Work instruction:
Would you reproduce the listing exactly, leaving nothing out?

Dataset extract:
==*==

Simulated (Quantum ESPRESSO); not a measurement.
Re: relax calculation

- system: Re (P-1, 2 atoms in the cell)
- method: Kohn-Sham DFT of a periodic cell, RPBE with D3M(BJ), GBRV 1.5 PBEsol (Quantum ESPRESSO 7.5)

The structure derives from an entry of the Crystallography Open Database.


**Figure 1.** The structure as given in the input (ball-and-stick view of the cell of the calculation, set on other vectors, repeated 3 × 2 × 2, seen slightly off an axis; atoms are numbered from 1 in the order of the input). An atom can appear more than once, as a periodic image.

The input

==*==

Expected answer:
Simulated (Quantum ESPRESSO); not a measurement.
Re: relax calculation

- system: Re (P-1, 2 atoms in the cell)
- method: Kohn-Sham DFT of a periodic cell, RPBE with D3M(BJ), GBRV 1.5 PBEsol (Quantum ESPRESSO 7.5)

The structure derives from an entry of the Crystallography Open Database.


**Figure 1.** The structure as given in the input (ball-and-stick view of the cell of the calculation, set on other vectors, repeated 3 × 2 × 2, seen slightly off an axis; atoms are numbered from 1 in the order of the input). An atom can appear more than once, as a periodic image.

The input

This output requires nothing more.